(WORK TASK): Reproduce every record exactly.

(ENTRIES SHOWN):
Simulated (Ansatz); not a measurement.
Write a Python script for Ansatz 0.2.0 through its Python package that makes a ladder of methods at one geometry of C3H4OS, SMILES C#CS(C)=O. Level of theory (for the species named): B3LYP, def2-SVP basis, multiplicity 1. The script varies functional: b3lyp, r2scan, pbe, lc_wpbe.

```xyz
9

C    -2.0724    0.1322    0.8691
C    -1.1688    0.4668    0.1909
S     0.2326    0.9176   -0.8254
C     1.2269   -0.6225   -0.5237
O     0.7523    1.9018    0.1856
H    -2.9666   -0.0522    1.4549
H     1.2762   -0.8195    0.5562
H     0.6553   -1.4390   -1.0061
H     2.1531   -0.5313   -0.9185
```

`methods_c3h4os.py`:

(WORKED SOLUTION):
Simulated (Ansatz); not a measurement.
Write a Python script for Ansatz 0.2.0 through its Python package that makes a ladder of methods at one geometry of C3H4OS, SMILES C#CS(C)=O. Level of theory (for the species named): B3LYP, def2-SVP basis, multiplicity 1. The script varies functional: b3lyp, r2scan, pbe, lc_wpbe.

```xyz
9

C    -2.0724    0.1322    0.8691
C    -1.1688    0.4668    0.1909
S     0.2326    0.9176   -0.8254
C     1.2269   -0.6225   -0.5237
O     0.7523    1.9018    0.1856
H    -2.9666   -0.0522    1.4549
H     1.2762   -0.8195    0.5562
H     0.6553   -1.4390   -1.0061
H     2.1531   -0.5313   -0.9185
```

`methods_c3h4os.py`:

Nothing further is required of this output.